• • • • •

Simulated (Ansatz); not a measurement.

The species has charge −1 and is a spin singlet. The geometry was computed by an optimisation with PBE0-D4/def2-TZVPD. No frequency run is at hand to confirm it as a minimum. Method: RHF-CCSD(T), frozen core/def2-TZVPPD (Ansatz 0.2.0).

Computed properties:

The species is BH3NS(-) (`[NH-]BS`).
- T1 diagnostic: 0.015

• • • • •

- [WORK ORDER]:
Exact output of every entry is required.

- [RESULT]:
Simulated (Ansatz); not a measurement.

The species has charge −1 and is a spin singlet. The geometry was computed by an optimisation with PBE0-D4/def2-TZVPD. No frequency run is at hand to confirm it as a minimum. Method: RHF-CCSD(T), frozen core/def2-TZVPPD (Ansatz 0.2.0).

Computed properties:

The species is BH3NS(-) (`[NH-]BS`).
- T1 diagnostic: 0.015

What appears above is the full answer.